** Opening DATA SUPPLIED block **

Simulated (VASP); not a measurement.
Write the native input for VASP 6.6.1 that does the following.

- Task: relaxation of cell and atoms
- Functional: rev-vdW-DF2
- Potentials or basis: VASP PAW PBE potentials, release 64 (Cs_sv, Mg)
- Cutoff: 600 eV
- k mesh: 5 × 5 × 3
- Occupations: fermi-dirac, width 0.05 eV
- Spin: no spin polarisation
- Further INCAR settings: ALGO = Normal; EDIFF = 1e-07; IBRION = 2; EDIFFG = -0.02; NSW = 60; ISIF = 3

** Closing DATA SUPPLIED block **

Repeat the listing above line by line, exactly as written.

## YOUR RESPONSE:
Simulated (VASP); not a measurement.
Write the native input for VASP 6.6.1 that does the following.

- Task: relaxation of cell and atoms
- Functional: rev-vdW-DF2
- Potentials or basis: VASP PAW PBE potentials, release 64 (Cs_sv, Mg)
- Cutoff: 600 eV
- k mesh: 5 × 5 × 3
- Occupations: fermi-dirac, width 0.05 eV
- Spin: no spin polarisation
- Further INCAR settings: ALGO = Normal; EDIFF = 1e-07; IBRION = 2; EDIFFG = -0.02; NSW = 60; ISIF = 3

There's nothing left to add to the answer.